-- Opening Marker --

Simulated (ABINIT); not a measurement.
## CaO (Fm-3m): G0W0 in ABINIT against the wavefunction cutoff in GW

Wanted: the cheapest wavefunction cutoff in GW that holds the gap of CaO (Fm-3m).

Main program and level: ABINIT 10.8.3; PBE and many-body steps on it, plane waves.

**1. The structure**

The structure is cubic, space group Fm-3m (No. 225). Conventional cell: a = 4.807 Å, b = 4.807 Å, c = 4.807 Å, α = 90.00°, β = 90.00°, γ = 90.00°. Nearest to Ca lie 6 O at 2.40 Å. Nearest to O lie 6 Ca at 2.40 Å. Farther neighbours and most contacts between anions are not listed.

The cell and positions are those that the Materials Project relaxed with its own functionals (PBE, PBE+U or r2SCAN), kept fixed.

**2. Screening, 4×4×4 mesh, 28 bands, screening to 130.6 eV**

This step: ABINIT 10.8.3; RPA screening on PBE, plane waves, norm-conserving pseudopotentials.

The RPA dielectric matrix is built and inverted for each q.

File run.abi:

-- Closing Marker --

**REQUIRED ACTION**
A word-for-word copy of the entries, from the first line through the line containing "The RPA dielectric", is the whole answer.

**EXERCISE OUTPUT**
Simulated (ABINIT); not a measurement.
## CaO (Fm-3m): G0W0 in ABINIT against the wavefunction cutoff in GW

Wanted: the cheapest wavefunction cutoff in GW that holds the gap of CaO (Fm-3m).

Main program and level: ABINIT 10.8.3; PBE and many-body steps on it, plane waves.

**1. The structure**

The structure is cubic, space group Fm-3m (No. 225). Conventional cell: a = 4.807 Å, b = 4.807 Å, c = 4.807 Å, α = 90.00°, β = 90.00°, γ = 90.00°. Nearest to Ca lie 6 O at 2.40 Å. Nearest to O lie 6 Ca at 2.40 Å. Farther neighbours and most contacts between anions are not listed.

The cell and positions are those that the Materials Project relaxed with its own functionals (PBE, PBE+U or r2SCAN), kept fixed.

**2. Screening, 4×4×4 mesh, 28 bands, screening to 130.6 eV**

This step: ABINIT 10.8.3; RPA screening on PBE, plane waves, norm-conserving pseudopotentials.

The RPA dielectric matrix is built and inverted for each q.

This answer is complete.